*** Supplied records ***

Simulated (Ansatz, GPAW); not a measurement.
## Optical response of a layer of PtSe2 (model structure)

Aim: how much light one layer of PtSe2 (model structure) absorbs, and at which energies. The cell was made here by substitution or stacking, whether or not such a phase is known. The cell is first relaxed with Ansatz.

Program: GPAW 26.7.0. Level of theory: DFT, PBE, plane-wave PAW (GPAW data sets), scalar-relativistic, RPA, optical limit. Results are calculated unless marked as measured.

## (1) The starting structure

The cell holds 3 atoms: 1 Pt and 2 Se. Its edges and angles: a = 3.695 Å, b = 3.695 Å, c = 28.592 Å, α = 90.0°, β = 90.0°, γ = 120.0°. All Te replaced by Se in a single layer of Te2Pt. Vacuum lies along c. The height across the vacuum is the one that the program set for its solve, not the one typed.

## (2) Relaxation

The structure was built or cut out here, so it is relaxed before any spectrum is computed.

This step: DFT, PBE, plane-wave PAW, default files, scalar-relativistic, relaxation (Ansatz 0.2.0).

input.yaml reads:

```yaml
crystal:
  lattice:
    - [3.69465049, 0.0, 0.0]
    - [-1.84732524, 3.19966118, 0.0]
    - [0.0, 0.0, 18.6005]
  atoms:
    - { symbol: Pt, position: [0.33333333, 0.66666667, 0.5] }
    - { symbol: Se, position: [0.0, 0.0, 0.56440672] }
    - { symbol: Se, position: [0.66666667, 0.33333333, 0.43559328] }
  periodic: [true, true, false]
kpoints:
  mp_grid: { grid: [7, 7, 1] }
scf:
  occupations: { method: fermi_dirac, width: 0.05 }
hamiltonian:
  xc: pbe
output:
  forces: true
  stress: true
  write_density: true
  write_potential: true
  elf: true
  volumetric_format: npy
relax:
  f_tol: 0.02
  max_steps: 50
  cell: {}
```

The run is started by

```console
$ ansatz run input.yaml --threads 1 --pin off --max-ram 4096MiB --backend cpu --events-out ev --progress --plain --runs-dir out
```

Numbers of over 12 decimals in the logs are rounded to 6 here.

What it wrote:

*** End of Supplied records ***

Return, word for word, every line from the top of the entries down to the line that holds "Aim: how much", both included.

▶ _Task answer_:
Simulated (Ansatz, GPAW); not a measurement.
## Optical response of a layer of PtSe2 (model structure)

Aim: how much light one layer of PtSe2 (model structure) absorbs, and at which energies. The cell was made here by substitution or stacking, whether or not such a phase is known. The cell is first relaxed with Ansatz.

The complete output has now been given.